▶ [WORK INSTRUCTION]:
Could each record be restated word for word?

▶ [INPUT DATA]:
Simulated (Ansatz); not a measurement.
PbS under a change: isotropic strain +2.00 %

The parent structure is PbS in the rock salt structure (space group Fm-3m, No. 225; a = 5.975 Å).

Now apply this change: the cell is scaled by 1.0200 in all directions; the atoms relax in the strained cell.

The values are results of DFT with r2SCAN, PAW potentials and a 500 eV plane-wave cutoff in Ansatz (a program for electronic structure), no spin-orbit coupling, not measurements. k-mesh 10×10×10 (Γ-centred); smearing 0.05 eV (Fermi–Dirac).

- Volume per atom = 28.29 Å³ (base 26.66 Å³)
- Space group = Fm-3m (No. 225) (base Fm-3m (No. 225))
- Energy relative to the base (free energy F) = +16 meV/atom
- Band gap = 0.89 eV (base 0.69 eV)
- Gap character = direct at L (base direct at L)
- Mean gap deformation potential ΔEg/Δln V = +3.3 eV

▶ [EXERCISE OUTPUT]:
Simulated (Ansatz); not a measurement.
PbS under a change: isotropic strain +2.00 %

The parent structure is PbS in the rock salt structure (space group Fm-3m, No. 225; a = 5.975 Å).

Now apply this change: the cell is scaled by 1.0200 in all directions; the atoms relax in the strained cell.

The values are results of DFT with r2SCAN, PAW potentials and a 500 eV plane-wave cutoff in Ansatz (a program for electronic structure), no spin-orbit coupling, not measurements. k-mesh 10×10×10 (Γ-centred); smearing 0.05 eV (Fermi–Dirac).

- Volume per atom = 28.29 Å³ (base 26.66 Å³)
- Space group = Fm-3m (No. 225) (base Fm-3m (No. 225))
- Energy relative to the base (free energy F) = +16 meV/atom
- Band gap = 0.89 eV (base 0.69 eV)
- Gap character = direct at L (base direct at L)
- Mean gap deformation potential ΔEg/Δln V = +3.3 eV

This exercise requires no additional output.